************

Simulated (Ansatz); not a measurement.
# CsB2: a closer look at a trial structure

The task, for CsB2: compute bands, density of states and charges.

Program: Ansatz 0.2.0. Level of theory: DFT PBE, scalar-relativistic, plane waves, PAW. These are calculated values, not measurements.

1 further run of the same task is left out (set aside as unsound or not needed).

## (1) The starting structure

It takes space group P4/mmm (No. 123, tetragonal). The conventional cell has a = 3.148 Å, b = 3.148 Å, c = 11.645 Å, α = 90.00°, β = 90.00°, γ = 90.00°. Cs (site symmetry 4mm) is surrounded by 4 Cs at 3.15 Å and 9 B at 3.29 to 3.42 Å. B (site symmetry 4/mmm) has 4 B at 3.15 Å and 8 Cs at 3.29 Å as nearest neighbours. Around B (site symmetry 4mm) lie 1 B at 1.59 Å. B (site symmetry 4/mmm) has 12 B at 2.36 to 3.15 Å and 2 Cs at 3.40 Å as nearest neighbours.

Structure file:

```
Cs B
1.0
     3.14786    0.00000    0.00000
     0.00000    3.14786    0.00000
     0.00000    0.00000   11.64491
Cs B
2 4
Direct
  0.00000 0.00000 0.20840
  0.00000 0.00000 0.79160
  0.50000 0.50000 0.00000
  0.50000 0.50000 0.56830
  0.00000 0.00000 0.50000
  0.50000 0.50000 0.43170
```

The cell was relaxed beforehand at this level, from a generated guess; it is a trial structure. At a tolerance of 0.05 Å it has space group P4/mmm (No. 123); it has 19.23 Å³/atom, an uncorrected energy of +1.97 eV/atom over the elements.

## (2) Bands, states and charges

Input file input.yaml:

************

> _Work task_
Give back the records above exactly, limited to the lines between the one holding "# CsB2: a closer look at a trial structure" and the one holding "Program: Ansatz 0.2.0.", inclusive.

> _Expected answer_
# CsB2: a closer look at a trial structure

The task, for CsB2: compute bands, density of states and charges.

Program: Ansatz 0.2.0. Level of theory: DFT PBE, scalar-relativistic, plane waves, PAW. These are calculated values, not measurements.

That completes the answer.